====== Supplied entries

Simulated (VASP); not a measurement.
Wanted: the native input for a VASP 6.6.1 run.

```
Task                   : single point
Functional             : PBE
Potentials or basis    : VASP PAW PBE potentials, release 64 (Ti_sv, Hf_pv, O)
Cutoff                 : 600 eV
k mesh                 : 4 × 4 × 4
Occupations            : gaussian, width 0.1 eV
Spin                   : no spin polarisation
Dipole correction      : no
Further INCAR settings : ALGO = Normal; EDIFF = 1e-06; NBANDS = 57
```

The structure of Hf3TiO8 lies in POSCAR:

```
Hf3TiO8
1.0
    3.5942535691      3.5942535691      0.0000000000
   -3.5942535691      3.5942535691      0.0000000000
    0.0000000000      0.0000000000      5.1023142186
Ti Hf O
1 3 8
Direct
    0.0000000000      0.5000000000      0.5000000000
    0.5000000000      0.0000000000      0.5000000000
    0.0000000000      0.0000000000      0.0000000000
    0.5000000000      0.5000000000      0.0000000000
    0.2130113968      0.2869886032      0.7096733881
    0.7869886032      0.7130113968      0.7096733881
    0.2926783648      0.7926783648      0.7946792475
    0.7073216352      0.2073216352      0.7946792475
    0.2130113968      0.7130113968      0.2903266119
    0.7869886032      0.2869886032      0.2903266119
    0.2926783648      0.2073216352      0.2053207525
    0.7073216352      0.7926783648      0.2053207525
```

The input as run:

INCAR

============

_Work item_
Repeat the entries above exactly, leaving nothing out.

_Written answer_
Simulated (VASP); not a measurement.
Wanted: the native input for a VASP 6.6.1 run.

```
Task                   : single point
Functional             : PBE
Potentials or basis    : VASP PAW PBE potentials, release 64 (Ti_sv, Hf_pv, O)
Cutoff                 : 600 eV
k mesh                 : 4 × 4 × 4
Occupations            : gaussian, width 0.1 eV
Spin                   : no spin polarisation
Dipole correction      : no
Further INCAR settings : ALGO = Normal; EDIFF = 1e-06; NBANDS = 57
```

The structure of Hf3TiO8 lies in POSCAR:

```
Hf3TiO8
1.0
    3.5942535691      3.5942535691      0.0000000000
   -3.5942535691      3.5942535691      0.0000000000
    0.0000000000      0.0000000000      5.1023142186
Ti Hf O
1 3 8
Direct
    0.0000000000      0.5000000000      0.5000000000
    0.5000000000      0.0000000000      0.5000000000
    0.0000000000      0.0000000000      0.0000000000
    0.5000000000      0.5000000000      0.0000000000
    0.2130113968      0.2869886032      0.7096733881
    0.7869886032      0.7130113968      0.7096733881
    0.2926783648      0.7926783648      0.7946792475
    0.7073216352      0.2073216352      0.7946792475
    0.2130113968      0.7130113968      0.2903266119
    0.7869886032      0.2869886032      0.2903266119
    0.2926783648      0.2073216352      0.2053207525
    0.7073216352      0.7926783648      0.2053207525
```

The input as run:

INCAR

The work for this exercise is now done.